----------------------------------------

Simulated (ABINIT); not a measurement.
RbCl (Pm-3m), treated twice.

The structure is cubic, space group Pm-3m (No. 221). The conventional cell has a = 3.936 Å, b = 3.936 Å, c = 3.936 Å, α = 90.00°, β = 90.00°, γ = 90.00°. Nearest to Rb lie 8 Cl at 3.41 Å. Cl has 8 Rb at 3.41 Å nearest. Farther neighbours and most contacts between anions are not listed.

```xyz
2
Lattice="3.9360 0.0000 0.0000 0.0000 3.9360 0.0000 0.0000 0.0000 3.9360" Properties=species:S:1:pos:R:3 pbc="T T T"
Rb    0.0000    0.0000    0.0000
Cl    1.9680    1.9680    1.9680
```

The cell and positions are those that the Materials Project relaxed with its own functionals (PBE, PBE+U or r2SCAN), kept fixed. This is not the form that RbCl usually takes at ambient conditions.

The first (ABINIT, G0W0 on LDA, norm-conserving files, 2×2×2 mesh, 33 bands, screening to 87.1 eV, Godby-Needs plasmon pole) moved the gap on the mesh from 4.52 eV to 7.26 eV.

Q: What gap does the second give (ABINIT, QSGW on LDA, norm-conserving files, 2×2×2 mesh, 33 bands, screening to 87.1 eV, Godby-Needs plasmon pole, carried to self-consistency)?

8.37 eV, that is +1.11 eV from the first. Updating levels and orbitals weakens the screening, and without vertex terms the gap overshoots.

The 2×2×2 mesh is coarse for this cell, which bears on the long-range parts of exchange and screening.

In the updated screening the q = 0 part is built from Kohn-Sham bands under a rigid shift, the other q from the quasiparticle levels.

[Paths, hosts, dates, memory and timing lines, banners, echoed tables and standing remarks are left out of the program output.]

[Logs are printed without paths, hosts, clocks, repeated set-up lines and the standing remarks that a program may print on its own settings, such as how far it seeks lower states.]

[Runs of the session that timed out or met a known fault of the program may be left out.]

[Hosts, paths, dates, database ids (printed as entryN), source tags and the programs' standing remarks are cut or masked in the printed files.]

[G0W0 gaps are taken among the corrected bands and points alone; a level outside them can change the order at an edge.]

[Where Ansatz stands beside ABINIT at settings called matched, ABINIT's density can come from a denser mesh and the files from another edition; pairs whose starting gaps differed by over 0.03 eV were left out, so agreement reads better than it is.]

----------------------------------------

## ACTION ITEM
Only the lines from the first line of the material above through the line that contains "RbCl (Pm-3m), treated twice." should be quoted, each one exactly.

## EXERCISE ANSWER
Simulated (ABINIT); not a measurement.
RbCl (Pm-3m), treated twice.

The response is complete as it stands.